## Stored data
_ _ _ _ _ _ _
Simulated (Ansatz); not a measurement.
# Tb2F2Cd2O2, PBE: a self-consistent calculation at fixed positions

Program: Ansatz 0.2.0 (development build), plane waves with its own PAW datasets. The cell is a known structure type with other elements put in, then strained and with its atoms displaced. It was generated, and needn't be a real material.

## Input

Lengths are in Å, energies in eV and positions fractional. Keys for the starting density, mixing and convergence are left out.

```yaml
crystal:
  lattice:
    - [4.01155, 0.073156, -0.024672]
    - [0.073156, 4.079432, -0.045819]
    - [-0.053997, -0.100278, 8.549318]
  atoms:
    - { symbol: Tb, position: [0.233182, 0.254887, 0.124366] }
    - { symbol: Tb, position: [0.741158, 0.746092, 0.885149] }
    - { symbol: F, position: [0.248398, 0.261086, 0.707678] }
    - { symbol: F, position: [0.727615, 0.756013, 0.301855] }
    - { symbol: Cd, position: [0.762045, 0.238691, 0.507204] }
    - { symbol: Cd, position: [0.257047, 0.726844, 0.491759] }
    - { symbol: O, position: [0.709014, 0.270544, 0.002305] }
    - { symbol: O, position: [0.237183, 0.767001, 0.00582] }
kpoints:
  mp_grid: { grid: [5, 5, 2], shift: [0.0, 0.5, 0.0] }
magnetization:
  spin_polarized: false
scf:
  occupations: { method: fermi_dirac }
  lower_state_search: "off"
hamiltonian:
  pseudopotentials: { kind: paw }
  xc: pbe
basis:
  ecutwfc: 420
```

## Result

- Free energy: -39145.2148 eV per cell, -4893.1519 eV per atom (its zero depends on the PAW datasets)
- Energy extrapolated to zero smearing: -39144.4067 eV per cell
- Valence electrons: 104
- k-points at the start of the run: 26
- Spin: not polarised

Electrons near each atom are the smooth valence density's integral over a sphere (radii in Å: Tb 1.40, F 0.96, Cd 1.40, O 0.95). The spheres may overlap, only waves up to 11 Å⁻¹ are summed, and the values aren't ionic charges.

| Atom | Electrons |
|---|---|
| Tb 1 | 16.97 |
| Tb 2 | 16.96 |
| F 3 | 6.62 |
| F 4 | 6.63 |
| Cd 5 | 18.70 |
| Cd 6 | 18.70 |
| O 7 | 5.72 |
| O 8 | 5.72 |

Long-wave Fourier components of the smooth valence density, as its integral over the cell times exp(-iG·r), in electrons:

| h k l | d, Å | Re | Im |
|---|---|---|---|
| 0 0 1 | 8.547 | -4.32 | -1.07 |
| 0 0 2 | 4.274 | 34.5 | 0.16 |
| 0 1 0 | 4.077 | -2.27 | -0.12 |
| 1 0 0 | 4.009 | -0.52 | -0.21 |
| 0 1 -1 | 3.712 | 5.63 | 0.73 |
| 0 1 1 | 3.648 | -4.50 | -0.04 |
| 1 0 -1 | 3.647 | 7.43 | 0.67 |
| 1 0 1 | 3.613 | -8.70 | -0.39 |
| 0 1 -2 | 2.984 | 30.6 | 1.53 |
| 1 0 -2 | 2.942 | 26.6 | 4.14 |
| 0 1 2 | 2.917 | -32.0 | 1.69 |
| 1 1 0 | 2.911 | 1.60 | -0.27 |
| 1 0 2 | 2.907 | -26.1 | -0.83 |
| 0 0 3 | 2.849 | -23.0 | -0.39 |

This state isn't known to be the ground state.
_ _ _ _ _ _ _

## Requirement
Please write out the material word for word from its first line through the line holding "- Spin: not polarised", including both, and no line past it.

## Reply
Simulated (Ansatz); not a measurement.
# Tb2F2Cd2O2, PBE: a self-consistent calculation at fixed positions

Program: Ansatz 0.2.0 (development build), plane waves with its own PAW datasets. The cell is a known structure type with other elements put in, then strained and with its atoms displaced. It was generated, and needn't be a real material.

## Input

Lengths are in Å, energies in eV and positions fractional. Keys for the starting density, mixing and convergence are left out.

```yaml
crystal:
  lattice:
    - [4.01155, 0.073156, -0.024672]
    - [0.073156, 4.079432, -0.045819]
    - [-0.053997, -0.100278, 8.549318]
  atoms:
    - { symbol: Tb, position: [0.233182, 0.254887, 0.124366] }
    - { symbol: Tb, position: [0.741158, 0.746092, 0.885149] }
    - { symbol: F, position: [0.248398, 0.261086, 0.707678] }
    - { symbol: F, position: [0.727615, 0.756013, 0.301855] }
    - { symbol: Cd, position: [0.762045, 0.238691, 0.507204] }
    - { symbol: Cd, position: [0.257047, 0.726844, 0.491759] }
    - { symbol: O, position: [0.709014, 0.270544, 0.002305] }
    - { symbol: O, position: [0.237183, 0.767001, 0.00582] }
kpoints:
  mp_grid: { grid: [5, 5, 2], shift: [0.0, 0.5, 0.0] }
magnetization:
  spin_polarized: false
scf:
  occupations: { method: fermi_dirac }
  lower_state_search: "off"
hamiltonian:
  pseudopotentials: { kind: paw }
  xc: pbe
basis:
  ecutwfc: 420
```

## Result

- Free energy: -39145.2148 eV per cell, -4893.1519 eV per atom (its zero depends on the PAW datasets)
- Energy extrapolated to zero smearing: -39144.4067 eV per cell
- Valence electrons: 104
- k-points at the start of the run: 26
- Spin: not polarised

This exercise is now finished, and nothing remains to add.